### [Work item]
Take the listing and print it in full, exactly as given.

═══ Source data

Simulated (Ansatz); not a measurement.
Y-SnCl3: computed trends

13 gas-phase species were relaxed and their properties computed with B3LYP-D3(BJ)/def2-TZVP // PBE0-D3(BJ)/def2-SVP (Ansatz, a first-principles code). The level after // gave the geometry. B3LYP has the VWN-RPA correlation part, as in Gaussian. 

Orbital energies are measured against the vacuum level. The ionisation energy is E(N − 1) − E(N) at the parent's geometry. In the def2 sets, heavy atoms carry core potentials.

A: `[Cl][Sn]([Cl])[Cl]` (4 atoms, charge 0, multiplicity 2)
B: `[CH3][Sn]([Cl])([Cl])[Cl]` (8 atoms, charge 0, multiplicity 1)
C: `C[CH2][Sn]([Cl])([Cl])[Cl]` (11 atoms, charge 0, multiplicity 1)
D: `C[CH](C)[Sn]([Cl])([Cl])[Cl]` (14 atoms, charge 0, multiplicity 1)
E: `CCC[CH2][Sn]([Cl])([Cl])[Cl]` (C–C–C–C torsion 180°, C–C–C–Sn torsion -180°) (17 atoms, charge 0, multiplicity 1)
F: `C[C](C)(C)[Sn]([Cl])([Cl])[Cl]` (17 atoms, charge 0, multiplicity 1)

══════

### [Your solution]
Simulated (Ansatz); not a measurement.
Y-SnCl3: computed trends

13 gas-phase species were relaxed and their properties computed with B3LYP-D3(BJ)/def2-TZVP // PBE0-D3(BJ)/def2-SVP (Ansatz, a first-principles code). The level after // gave the geometry. B3LYP has the VWN-RPA correlation part, as in Gaussian. 

Orbital energies are measured against the vacuum level. The ionisation energy is E(N − 1) − E(N) at the parent's geometry. In the def2 sets, heavy atoms carry core potentials.

A: `[Cl][Sn]([Cl])[Cl]` (4 atoms, charge 0, multiplicity 2)
B: `[CH3][Sn]([Cl])([Cl])[Cl]` (8 atoms, charge 0, multiplicity 1)
C: `C[CH2][Sn]([Cl])([Cl])[Cl]` (11 atoms, charge 0, multiplicity 1)
D: `C[CH](C)[Sn]([Cl])([Cl])[Cl]` (14 atoms, charge 0, multiplicity 1)
E: `CCC[CH2][Sn]([Cl])([Cl])[Cl]` (C–C–C–C torsion 180°, C–C–C–Sn torsion -180°) (17 atoms, charge 0, multiplicity 1)
F: `C[C](C)(C)[Sn]([Cl])([Cl])[Cl]` (17 atoms, charge 0, multiplicity 1)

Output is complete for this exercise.